═════ Dataset excerpts

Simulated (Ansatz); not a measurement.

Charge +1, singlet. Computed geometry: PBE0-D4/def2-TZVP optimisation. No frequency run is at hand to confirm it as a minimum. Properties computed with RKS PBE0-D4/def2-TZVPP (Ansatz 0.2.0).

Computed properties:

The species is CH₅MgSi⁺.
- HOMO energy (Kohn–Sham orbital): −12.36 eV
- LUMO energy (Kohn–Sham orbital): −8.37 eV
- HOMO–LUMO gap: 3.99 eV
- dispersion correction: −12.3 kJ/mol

══════════

:: Activity ::
Please print the lines from the start of the records up to and including the line with "- HOMO–LUMO gap: 3.99 eV", copying each one exactly and leaving out the rest.

:: Your response ::
Simulated (Ansatz); not a measurement.

Charge +1, singlet. Computed geometry: PBE0-D4/def2-TZVP optimisation. No frequency run is at hand to confirm it as a minimum. Properties computed with RKS PBE0-D4/def2-TZVPP (Ansatz 0.2.0).

Computed properties:

The species is CH₅MgSi⁺.
- HOMO energy (Kohn–Sham orbital): −12.36 eV
- LUMO energy (Kohn–Sham orbital): −8.37 eV
- HOMO–LUMO gap: 3.99 eV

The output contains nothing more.